**WORK TASK**
Each line from the beginning of the data below through the line containing "## 1. The crystal as given" should be repeated exactly, please.

::::

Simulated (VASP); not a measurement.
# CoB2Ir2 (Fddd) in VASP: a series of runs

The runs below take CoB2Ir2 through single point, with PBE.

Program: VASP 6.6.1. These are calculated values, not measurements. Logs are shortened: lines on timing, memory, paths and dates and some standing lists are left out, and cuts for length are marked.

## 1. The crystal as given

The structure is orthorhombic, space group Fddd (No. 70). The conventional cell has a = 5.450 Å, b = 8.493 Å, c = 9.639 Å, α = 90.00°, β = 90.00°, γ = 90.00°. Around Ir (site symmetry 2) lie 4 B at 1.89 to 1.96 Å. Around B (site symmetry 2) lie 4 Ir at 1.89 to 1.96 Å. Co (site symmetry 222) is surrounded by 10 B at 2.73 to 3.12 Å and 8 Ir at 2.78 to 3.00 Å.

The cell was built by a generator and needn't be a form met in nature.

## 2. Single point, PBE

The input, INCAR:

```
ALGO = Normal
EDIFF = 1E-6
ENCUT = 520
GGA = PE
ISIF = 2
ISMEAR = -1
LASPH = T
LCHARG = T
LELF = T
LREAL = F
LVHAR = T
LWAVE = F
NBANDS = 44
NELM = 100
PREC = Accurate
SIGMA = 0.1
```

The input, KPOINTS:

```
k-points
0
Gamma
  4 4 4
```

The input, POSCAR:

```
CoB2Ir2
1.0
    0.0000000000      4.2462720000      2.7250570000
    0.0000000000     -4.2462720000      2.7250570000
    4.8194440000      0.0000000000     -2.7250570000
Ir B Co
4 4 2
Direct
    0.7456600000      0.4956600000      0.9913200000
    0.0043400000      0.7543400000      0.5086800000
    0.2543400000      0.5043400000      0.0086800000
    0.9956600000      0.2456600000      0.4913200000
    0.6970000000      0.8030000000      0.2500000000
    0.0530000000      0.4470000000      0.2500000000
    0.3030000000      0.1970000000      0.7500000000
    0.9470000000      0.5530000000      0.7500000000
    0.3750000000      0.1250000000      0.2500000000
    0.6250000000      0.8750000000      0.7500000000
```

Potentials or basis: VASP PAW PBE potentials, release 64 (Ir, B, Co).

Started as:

::::

**EXERCISE RESULT**
Simulated (VASP); not a measurement.
# CoB2Ir2 (Fddd) in VASP: a series of runs

The runs below take CoB2Ir2 through single point, with PBE.

Program: VASP 6.6.1. These are calculated values, not measurements. Logs are shortened: lines on timing, memory, paths and dates and some standing lists are left out, and cuts for length are marked.

## 1. The crystal as given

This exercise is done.